→ Records shown:
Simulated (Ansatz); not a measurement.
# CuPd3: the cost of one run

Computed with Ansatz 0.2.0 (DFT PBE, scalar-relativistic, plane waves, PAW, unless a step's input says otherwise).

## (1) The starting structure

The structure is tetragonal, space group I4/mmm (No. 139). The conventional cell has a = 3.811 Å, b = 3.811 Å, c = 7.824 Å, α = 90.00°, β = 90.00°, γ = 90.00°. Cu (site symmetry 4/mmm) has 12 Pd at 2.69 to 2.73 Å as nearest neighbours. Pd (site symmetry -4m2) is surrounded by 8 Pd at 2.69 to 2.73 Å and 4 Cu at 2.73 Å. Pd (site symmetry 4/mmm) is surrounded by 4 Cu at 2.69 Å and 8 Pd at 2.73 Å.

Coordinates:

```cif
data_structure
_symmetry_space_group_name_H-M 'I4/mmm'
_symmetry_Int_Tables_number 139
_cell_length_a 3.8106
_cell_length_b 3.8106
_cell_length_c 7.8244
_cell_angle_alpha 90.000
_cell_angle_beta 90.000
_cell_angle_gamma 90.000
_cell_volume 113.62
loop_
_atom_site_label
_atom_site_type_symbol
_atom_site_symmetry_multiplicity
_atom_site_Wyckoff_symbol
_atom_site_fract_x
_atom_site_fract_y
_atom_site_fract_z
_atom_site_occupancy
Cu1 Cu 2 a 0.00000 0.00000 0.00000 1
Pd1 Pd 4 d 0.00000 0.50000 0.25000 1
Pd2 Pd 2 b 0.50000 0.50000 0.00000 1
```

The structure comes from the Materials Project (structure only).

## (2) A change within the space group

→ Exercise:
The response should consist of every record, written out exactly as given.

→ Answer section:
Simulated (Ansatz); not a measurement.
# CuPd3: the cost of one run

Computed with Ansatz 0.2.0 (DFT PBE, scalar-relativistic, plane waves, PAW, unless a step's input says otherwise).

## (1) The starting structure

The structure is tetragonal, space group I4/mmm (No. 139). The conventional cell has a = 3.811 Å, b = 3.811 Å, c = 7.824 Å, α = 90.00°, β = 90.00°, γ = 90.00°. Cu (site symmetry 4/mmm) has 12 Pd at 2.69 to 2.73 Å as nearest neighbours. Pd (site symmetry -4m2) is surrounded by 8 Pd at 2.69 to 2.73 Å and 4 Cu at 2.73 Å. Pd (site symmetry 4/mmm) is surrounded by 4 Cu at 2.69 Å and 8 Pd at 2.73 Å.

Coordinates:

```cif
data_structure
_symmetry_space_group_name_H-M 'I4/mmm'
_symmetry_Int_Tables_number 139
_cell_length_a 3.8106
_cell_length_b 3.8106
_cell_length_c 7.8244
_cell_angle_alpha 90.000
_cell_angle_beta 90.000
_cell_angle_gamma 90.000
_cell_volume 113.62
loop_
_atom_site_label
_atom_site_type_symbol
_atom_site_symmetry_multiplicity
_atom_site_Wyckoff_symbol
_atom_site_fract_x
_atom_site_fract_y
_atom_site_fract_z
_atom_site_occupancy
Cu1 Cu 2 a 0.00000 0.00000 0.00000 1
Pd1 Pd 4 d 0.00000 0.50000 0.25000 1
Pd2 Pd 2 b 0.50000 0.50000 0.00000 1
```

The structure comes from the Materials Project (structure only).

## (2) A change within the space group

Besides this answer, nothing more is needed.